Here is a listing. Set it down again exactly.

• _DATASET CONTENT_
+ + +

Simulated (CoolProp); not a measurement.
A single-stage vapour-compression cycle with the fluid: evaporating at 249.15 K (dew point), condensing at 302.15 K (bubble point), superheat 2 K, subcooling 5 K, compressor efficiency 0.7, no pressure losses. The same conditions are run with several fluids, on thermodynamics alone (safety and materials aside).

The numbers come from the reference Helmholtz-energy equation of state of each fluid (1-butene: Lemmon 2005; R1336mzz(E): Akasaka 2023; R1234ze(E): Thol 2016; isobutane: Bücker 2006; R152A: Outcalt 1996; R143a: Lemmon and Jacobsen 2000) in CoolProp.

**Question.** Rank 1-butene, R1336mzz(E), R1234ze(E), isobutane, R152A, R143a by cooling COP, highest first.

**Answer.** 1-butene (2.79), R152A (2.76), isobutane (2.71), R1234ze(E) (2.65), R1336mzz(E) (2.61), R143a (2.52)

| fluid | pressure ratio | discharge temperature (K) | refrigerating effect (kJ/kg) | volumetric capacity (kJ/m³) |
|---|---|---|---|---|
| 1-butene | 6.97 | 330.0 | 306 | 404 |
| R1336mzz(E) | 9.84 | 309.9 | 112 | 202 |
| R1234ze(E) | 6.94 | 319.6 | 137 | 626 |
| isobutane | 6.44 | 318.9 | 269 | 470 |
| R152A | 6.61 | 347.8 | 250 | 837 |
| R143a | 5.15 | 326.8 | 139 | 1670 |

+ + +

• _ANSWER SECTION_
Simulated (CoolProp); not a measurement.
A single-stage vapour-compression cycle with the fluid: evaporating at 249.15 K (dew point), condensing at 302.15 K (bubble point), superheat 2 K, subcooling 5 K, compressor efficiency 0.7, no pressure losses. The same conditions are run with several fluids, on thermodynamics alone (safety and materials aside).

The numbers come from the reference Helmholtz-energy equation of state of each fluid (1-butene: Lemmon 2005; R1336mzz(E): Akasaka 2023; R1234ze(E): Thol 2016; isobutane: Bücker 2006; R152A: Outcalt 1996; R143a: Lemmon and Jacobsen 2000) in CoolProp.

**Question.** Rank 1-butene, R1336mzz(E), R1234ze(E), isobutane, R152A, R143a by cooling COP, highest first.

**Answer.** 1-butene (2.79), R152A (2.76), isobutane (2.71), R1234ze(E) (2.65), R1336mzz(E) (2.61), R143a (2.52)

| fluid | pressure ratio | discharge temperature (K) | refrigerating effect (kJ/kg) | volumetric capacity (kJ/m³) |
|---|---|---|---|---|
| 1-butene | 6.97 | 330.0 | 306 | 404 |
| R1336mzz(E) | 9.84 | 309.9 | 112 | 202 |
| R1234ze(E) | 6.94 | 319.6 | 137 | 626 |
| isobutane | 6.44 | 318.9 | 269 | 470 |
| R152A | 6.61 | 347.8 | 250 | 837 |
| R143a | 5.15 | 326.8 | 139 | 1670 |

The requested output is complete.